□ □ □ □ □

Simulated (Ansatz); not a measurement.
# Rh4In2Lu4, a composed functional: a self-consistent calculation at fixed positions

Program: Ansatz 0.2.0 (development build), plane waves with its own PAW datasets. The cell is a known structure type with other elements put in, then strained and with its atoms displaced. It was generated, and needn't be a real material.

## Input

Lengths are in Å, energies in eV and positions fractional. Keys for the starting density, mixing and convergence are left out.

□ □ □ □ □

▶ **Work task**:
Word for word, repeat the records above.

▶ **Answer space**:
Simulated (Ansatz); not a measurement.
# Rh4In2Lu4, a composed functional: a self-consistent calculation at fixed positions

Program: Ansatz 0.2.0 (development build), plane waves with its own PAW datasets. The cell is a known structure type with other elements put in, then strained and with its atoms displaced. It was generated, and needn't be a real material.

## Input

Lengths are in Å, energies in eV and positions fractional. Keys for the starting density, mixing and convergence are left out.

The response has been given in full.